***** MATERIAL SHOWN

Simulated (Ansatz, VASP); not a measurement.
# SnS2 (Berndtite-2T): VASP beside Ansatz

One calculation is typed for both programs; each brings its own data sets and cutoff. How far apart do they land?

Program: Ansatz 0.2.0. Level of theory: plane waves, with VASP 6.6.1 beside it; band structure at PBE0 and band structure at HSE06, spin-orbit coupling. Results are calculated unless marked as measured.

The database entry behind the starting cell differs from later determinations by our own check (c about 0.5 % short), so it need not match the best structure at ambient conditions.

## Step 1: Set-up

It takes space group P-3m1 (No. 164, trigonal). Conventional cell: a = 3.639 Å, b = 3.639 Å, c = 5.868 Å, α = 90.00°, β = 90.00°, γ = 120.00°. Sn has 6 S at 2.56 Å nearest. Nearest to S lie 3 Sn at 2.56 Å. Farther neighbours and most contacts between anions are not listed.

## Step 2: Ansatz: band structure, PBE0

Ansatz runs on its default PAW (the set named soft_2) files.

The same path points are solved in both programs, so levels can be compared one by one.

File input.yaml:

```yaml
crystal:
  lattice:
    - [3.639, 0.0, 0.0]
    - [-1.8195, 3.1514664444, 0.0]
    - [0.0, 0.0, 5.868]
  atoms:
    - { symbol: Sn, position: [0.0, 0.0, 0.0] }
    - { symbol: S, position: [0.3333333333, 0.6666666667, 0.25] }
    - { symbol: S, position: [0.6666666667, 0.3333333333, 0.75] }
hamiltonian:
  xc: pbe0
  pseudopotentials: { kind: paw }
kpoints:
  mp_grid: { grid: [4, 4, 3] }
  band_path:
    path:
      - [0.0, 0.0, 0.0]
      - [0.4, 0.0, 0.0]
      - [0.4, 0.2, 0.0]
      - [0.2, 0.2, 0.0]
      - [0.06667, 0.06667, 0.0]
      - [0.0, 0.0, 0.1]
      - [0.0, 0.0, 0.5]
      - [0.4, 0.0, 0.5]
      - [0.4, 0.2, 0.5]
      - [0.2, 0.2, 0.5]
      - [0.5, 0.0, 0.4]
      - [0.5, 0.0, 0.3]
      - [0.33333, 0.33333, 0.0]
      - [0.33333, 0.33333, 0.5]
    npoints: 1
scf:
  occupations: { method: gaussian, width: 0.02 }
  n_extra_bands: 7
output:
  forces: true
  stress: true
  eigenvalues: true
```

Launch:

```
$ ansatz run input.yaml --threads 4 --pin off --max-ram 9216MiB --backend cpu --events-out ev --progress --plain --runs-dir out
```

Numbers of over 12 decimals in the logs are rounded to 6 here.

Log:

**********

WORK INSTRUCTION:
Your task is to quote the lines above, beginning with the first and ending with the one that holds "## Step 1: Set-up".

RESPONSE:
Simulated (Ansatz, VASP); not a measurement.
# SnS2 (Berndtite-2T): VASP beside Ansatz

One calculation is typed for both programs; each brings its own data sets and cutoff. How far apart do they land?

Program: Ansatz 0.2.0. Level of theory: plane waves, with VASP 6.6.1 beside it; band structure at PBE0 and band structure at HSE06, spin-orbit coupling. Results are calculated unless marked as measured.

The database entry behind the starting cell differs from later determinations by our own check (c about 0.5 % short), so it need not match the best structure at ambient conditions.

## Step 1: Set-up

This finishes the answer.